▶ _Brief_
Below are some records. Print exactly the lines between the one holding "# LaCr2Si2C (P4/mmm)" and the one holding "the first run**", inclusive, and nothing else.

═══ Information provided ═══

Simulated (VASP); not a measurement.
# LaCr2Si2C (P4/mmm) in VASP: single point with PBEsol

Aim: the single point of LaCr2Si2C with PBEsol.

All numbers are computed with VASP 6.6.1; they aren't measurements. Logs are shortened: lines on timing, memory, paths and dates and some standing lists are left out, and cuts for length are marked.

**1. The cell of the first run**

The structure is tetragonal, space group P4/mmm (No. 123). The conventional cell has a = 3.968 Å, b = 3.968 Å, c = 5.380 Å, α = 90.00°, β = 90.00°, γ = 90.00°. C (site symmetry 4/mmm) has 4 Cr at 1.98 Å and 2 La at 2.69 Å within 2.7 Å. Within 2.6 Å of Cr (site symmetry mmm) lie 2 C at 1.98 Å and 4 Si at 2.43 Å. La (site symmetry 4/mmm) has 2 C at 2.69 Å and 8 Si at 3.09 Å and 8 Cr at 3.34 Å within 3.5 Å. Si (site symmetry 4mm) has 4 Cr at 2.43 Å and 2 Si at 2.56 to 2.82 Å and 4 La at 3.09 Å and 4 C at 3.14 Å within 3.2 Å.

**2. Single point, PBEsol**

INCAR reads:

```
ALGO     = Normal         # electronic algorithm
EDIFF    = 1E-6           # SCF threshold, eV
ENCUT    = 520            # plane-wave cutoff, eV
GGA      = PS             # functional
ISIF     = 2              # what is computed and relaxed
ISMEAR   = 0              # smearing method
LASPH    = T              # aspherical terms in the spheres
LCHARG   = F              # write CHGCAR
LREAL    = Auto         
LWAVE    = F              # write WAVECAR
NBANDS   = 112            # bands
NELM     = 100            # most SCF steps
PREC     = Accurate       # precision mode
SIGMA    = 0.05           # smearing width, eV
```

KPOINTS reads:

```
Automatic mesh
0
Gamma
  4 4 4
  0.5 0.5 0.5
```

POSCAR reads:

═══

▶ _Task solution_
# LaCr2Si2C (P4/mmm) in VASP: single point with PBEsol

Aim: the single point of LaCr2Si2C with PBEsol.

All numbers are computed with VASP 6.6.1; they aren't measurements. Logs are shortened: lines on timing, memory, paths and dates and some standing lists are left out, and cuts for length are marked.

**1. The cell of the first run**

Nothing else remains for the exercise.